Activity> Nothing but the lines from the start of the records through the line that contains "Slip plane: (111); Slip vector: 1/6<112>." is to be copied, and each is to be copied exactly.

-=-=-=-=-

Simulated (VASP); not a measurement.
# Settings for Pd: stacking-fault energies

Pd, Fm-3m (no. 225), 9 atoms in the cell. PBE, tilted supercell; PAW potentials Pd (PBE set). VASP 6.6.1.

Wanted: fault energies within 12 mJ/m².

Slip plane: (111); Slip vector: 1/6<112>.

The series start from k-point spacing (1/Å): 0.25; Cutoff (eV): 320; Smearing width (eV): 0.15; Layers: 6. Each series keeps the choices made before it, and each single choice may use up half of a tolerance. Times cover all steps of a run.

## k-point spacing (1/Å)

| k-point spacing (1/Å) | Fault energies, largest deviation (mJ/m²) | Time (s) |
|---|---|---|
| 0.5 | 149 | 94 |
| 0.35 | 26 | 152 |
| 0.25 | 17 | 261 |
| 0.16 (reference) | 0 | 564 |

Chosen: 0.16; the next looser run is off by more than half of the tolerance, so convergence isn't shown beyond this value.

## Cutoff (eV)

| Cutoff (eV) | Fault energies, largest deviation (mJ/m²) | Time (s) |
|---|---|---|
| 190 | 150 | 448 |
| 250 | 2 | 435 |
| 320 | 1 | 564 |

-=-=-=-=-

Answer space>
Simulated (VASP); not a measurement.
# Settings for Pd: stacking-fault energies

Pd, Fm-3m (no. 225), 9 atoms in the cell. PBE, tilted supercell; PAW potentials Pd (PBE set). VASP 6.6.1.

Wanted: fault energies within 12 mJ/m².

Slip plane: (111); Slip vector: 1/6<112>.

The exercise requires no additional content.